__Activity__. Down to the last line, reproduce the data below exactly.

__Supplied material__.
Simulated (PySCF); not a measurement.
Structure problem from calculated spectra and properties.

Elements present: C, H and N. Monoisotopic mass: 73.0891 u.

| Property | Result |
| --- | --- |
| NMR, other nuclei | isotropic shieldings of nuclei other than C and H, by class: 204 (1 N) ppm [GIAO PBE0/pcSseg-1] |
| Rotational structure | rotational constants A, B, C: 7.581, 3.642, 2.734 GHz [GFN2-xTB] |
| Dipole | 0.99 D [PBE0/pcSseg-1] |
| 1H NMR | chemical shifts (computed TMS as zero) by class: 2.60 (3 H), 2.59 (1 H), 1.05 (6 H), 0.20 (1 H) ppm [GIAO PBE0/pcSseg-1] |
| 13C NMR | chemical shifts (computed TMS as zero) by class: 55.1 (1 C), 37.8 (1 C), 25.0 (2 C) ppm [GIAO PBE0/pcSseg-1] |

__Exercise solution__.
Simulated (PySCF); not a measurement.
Structure problem from calculated spectra and properties.

Elements present: C, H and N. Monoisotopic mass: 73.0891 u.

| Property | Result |
| --- | --- |
| NMR, other nuclei | isotropic shieldings of nuclei other than C and H, by class: 204 (1 N) ppm [GIAO PBE0/pcSseg-1] |
| Rotational structure | rotational constants A, B, C: 7.581, 3.642, 2.734 GHz [GFN2-xTB] |
| Dipole | 0.99 D [PBE0/pcSseg-1] |
| 1H NMR | chemical shifts (computed TMS as zero) by class: 2.60 (3 H), 2.59 (1 H), 1.05 (6 H), 0.20 (1 H) ppm [GIAO PBE0/pcSseg-1] |
| 13C NMR | chemical shifts (computed TMS as zero) by class: 55.1 (1 C), 37.8 (1 C), 25.0 (2 C) ppm [GIAO PBE0/pcSseg-1] |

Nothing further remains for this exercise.